### [Work request]
Until the line containing "- k-points at the start of the run: 26" has been reproduced, keep reproducing each line of the material below exactly, starting with the first.

### [Records shown]
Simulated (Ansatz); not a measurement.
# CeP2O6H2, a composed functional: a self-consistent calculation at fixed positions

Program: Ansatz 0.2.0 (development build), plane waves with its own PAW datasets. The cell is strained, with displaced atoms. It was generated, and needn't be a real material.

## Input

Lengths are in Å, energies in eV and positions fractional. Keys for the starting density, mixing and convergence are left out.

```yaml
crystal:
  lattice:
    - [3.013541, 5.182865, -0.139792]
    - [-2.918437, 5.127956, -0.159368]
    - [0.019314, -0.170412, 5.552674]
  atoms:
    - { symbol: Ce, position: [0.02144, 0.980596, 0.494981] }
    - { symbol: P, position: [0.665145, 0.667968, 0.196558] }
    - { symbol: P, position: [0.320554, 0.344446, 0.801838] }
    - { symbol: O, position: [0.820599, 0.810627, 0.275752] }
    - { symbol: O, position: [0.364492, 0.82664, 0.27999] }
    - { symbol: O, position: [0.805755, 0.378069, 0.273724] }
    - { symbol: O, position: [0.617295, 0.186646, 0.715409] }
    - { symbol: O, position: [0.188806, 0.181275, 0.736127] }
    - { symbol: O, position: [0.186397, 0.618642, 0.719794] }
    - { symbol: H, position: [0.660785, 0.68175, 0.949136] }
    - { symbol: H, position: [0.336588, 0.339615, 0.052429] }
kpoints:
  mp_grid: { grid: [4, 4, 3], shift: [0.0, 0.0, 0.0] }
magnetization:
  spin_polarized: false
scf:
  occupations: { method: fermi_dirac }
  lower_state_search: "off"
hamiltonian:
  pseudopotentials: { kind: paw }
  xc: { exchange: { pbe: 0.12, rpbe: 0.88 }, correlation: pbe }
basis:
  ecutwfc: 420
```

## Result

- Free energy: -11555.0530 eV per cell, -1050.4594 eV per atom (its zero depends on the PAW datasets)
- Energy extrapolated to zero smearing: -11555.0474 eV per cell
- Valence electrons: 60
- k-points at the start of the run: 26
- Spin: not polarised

### [Exercise response]
Simulated (Ansatz); not a measurement.
# CeP2O6H2, a composed functional: a self-consistent calculation at fixed positions

Program: Ansatz 0.2.0 (development build), plane waves with its own PAW datasets. The cell is strained, with displaced atoms. It was generated, and needn't be a real material.

## Input

Lengths are in Å, energies in eV and positions fractional. Keys for the starting density, mixing and convergence are left out.

```yaml
crystal:
  lattice:
    - [3.013541, 5.182865, -0.139792]
    - [-2.918437, 5.127956, -0.159368]
    - [0.019314, -0.170412, 5.552674]
  atoms:
    - { symbol: Ce, position: [0.02144, 0.980596, 0.494981] }
    - { symbol: P, position: [0.665145, 0.667968, 0.196558] }
    - { symbol: P, position: [0.320554, 0.344446, 0.801838] }
    - { symbol: O, position: [0.820599, 0.810627, 0.275752] }
    - { symbol: O, position: [0.364492, 0.82664, 0.27999] }
    - { symbol: O, position: [0.805755, 0.378069, 0.273724] }
    - { symbol: O, position: [0.617295, 0.186646, 0.715409] }
    - { symbol: O, position: [0.188806, 0.181275, 0.736127] }
    - { symbol: O, position: [0.186397, 0.618642, 0.719794] }
    - { symbol: H, position: [0.660785, 0.68175, 0.949136] }
    - { symbol: H, position: [0.336588, 0.339615, 0.052429] }
kpoints:
  mp_grid: { grid: [4, 4, 3], shift: [0.0, 0.0, 0.0] }
magnetization:
  spin_polarized: false
scf:
  occupations: { method: fermi_dirac }
  lower_state_search: "off"
hamiltonian:
  pseudopotentials: { kind: paw }
  xc: { exchange: { pbe: 0.12, rpbe: 0.88 }, correlation: pbe }
basis:
  ecutwfc: 420
```

## Result

- Free energy: -11555.0530 eV per cell, -1050.4594 eV per atom (its zero depends on the PAW datasets)
- Energy extrapolated to zero smearing: -11555.0474 eV per cell
- Valence electrons: 60
- k-points at the start of the run: 26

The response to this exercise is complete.